→ **Assigned task**
In exact form, please repeat the records from their opening line down to the line with "1 × 1, shifted", including that line.

→ **Material supplied**
::::
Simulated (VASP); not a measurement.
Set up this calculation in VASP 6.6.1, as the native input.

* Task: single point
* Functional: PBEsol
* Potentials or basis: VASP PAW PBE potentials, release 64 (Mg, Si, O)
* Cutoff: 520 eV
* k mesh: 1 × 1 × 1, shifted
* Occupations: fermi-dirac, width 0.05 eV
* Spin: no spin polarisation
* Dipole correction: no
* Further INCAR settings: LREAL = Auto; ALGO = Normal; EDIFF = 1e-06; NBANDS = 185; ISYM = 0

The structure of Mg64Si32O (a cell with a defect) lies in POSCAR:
::::

→ **Written reply**
Simulated (VASP); not a measurement.
Set up this calculation in VASP 6.6.1, as the native input.

* Task: single point
* Functional: PBEsol
* Potentials or basis: VASP PAW PBE potentials, release 64 (Mg, Si, O)
* Cutoff: 520 eV
* k mesh: 1 × 1 × 1, shifted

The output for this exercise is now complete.